Supplied records Start Marker

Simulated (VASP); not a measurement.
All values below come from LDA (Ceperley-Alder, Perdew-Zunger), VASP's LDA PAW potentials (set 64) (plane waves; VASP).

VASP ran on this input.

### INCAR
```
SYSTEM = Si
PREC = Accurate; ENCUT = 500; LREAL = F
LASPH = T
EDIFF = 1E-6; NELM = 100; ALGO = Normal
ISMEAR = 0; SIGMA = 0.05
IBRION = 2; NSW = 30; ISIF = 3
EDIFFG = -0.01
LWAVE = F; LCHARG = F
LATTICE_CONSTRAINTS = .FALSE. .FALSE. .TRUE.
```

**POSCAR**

Supplied records End Marker

Work order
For this exercise, retype the complete listing exactly.

Exercise result
Simulated (VASP); not a measurement.
All values below come from LDA (Ceperley-Alder, Perdew-Zunger), VASP's LDA PAW potentials (set 64) (plane waves; VASP).

VASP ran on this input.

### INCAR
```
SYSTEM = Si
PREC = Accurate; ENCUT = 500; LREAL = F
LASPH = T
EDIFF = 1E-6; NELM = 100; ALGO = Normal
ISMEAR = 0; SIGMA = 0.05
IBRION = 2; NSW = 30; ISIF = 3
EDIFFG = -0.01
LWAVE = F; LCHARG = F
LATTICE_CONSTRAINTS = .FALSE. .FALSE. .TRUE.
```

**POSCAR**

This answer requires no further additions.